[Exercise] Keeping every word the same, return the listing from its first line until the line holding "this entry) |" has been returned as well.

[Supplied information]

────

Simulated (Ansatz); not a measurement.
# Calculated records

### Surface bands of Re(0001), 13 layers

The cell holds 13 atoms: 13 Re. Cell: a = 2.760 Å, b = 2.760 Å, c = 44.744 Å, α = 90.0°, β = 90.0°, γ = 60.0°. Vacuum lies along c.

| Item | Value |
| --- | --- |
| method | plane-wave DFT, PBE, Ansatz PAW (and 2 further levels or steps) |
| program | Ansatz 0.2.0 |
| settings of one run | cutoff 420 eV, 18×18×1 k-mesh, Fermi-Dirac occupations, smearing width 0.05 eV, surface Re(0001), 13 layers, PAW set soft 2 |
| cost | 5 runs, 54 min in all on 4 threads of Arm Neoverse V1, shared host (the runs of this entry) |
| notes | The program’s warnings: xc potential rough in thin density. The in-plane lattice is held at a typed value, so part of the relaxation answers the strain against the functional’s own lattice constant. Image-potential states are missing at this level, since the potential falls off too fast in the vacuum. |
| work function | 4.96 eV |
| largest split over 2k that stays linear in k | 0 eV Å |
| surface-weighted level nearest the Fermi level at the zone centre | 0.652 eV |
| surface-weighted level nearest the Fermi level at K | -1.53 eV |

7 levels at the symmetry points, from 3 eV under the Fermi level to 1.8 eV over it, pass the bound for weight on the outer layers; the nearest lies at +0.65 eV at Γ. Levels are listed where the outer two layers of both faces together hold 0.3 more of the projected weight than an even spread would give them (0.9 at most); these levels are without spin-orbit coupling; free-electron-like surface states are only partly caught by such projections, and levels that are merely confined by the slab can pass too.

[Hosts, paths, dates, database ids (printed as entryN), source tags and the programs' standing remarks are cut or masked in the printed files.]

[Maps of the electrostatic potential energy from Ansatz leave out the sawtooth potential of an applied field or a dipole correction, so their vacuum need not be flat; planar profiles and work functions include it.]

────

[Exercise response]
Simulated (Ansatz); not a measurement.
# Calculated records

### Surface bands of Re(0001), 13 layers

The cell holds 13 atoms: 13 Re. Cell: a = 2.760 Å, b = 2.760 Å, c = 44.744 Å, α = 90.0°, β = 90.0°, γ = 60.0°. Vacuum lies along c.

| Item | Value |
| --- | --- |
| method | plane-wave DFT, PBE, Ansatz PAW (and 2 further levels or steps) |
| program | Ansatz 0.2.0 |
| settings of one run | cutoff 420 eV, 18×18×1 k-mesh, Fermi-Dirac occupations, smearing width 0.05 eV, surface Re(0001), 13 layers, PAW set soft 2 |
| cost | 5 runs, 54 min in all on 4 threads of Arm Neoverse V1, shared host (the runs of this entry) |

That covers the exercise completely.